▶ Entries provided:
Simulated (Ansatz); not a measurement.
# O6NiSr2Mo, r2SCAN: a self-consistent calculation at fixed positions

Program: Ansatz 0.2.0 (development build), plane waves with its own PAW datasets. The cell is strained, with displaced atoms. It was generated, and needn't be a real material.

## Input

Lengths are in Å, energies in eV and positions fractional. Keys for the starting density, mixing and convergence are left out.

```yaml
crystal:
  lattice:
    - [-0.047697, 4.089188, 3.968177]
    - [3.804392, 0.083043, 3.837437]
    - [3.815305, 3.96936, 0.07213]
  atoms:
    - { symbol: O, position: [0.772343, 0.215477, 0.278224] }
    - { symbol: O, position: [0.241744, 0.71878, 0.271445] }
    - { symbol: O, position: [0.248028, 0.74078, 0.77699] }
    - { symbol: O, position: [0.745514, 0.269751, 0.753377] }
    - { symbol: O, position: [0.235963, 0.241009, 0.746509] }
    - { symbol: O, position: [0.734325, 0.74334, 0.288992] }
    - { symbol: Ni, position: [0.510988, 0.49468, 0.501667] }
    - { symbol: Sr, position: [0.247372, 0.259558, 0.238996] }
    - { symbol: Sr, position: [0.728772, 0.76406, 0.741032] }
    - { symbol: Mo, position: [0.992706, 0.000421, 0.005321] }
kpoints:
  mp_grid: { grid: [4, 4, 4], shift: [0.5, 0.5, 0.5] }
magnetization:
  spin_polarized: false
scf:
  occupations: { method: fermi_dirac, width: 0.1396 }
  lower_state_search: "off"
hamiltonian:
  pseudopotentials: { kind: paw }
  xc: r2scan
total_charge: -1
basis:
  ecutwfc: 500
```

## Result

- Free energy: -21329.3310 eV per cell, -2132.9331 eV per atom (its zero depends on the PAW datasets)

▶ Activity:
Here, the records must be output exactly and in full.

▶ Answer area:
Simulated (Ansatz); not a measurement.
# O6NiSr2Mo, r2SCAN: a self-consistent calculation at fixed positions

Program: Ansatz 0.2.0 (development build), plane waves with its own PAW datasets. The cell is strained, with displaced atoms. It was generated, and needn't be a real material.

## Input

Lengths are in Å, energies in eV and positions fractional. Keys for the starting density, mixing and convergence are left out.

```yaml
crystal:
  lattice:
    - [-0.047697, 4.089188, 3.968177]
    - [3.804392, 0.083043, 3.837437]
    - [3.815305, 3.96936, 0.07213]
  atoms:
    - { symbol: O, position: [0.772343, 0.215477, 0.278224] }
    - { symbol: O, position: [0.241744, 0.71878, 0.271445] }
    - { symbol: O, position: [0.248028, 0.74078, 0.77699] }
    - { symbol: O, position: [0.745514, 0.269751, 0.753377] }
    - { symbol: O, position: [0.235963, 0.241009, 0.746509] }
    - { symbol: O, position: [0.734325, 0.74334, 0.288992] }
    - { symbol: Ni, position: [0.510988, 0.49468, 0.501667] }
    - { symbol: Sr, position: [0.247372, 0.259558, 0.238996] }
    - { symbol: Sr, position: [0.728772, 0.76406, 0.741032] }
    - { symbol: Mo, position: [0.992706, 0.000421, 0.005321] }
kpoints:
  mp_grid: { grid: [4, 4, 4], shift: [0.5, 0.5, 0.5] }
magnetization:
  spin_polarized: false
scf:
  occupations: { method: fermi_dirac, width: 0.1396 }
  lower_state_search: "off"
hamiltonian:
  pseudopotentials: { kind: paw }
  xc: r2scan
total_charge: -1
basis:
  ecutwfc: 500
```

## Result

- Free energy: -21329.3310 eV per cell, -2132.9331 eV per atom (its zero depends on the PAW datasets)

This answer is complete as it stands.